#### EXCERPTED RECORDS

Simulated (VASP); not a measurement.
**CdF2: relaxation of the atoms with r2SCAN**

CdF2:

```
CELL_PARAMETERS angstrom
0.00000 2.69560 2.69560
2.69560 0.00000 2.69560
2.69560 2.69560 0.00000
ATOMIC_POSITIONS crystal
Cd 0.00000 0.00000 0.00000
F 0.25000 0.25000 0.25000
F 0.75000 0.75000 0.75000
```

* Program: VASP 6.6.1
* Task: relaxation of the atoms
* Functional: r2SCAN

########

> [ACTIVITY] Return all of the data word for word.

> [RESULT]
Simulated (VASP); not a measurement.
**CdF2: relaxation of the atoms with r2SCAN**

CdF2:

```
CELL_PARAMETERS angstrom
0.00000 2.69560 2.69560
2.69560 0.00000 2.69560
2.69560 2.69560 0.00000
ATOMIC_POSITIONS crystal
Cd 0.00000 0.00000 0.00000
F 0.25000 0.25000 0.25000
F 0.75000 0.75000 0.75000
```

* Program: VASP 6.6.1
* Task: relaxation of the atoms
* Functional: r2SCAN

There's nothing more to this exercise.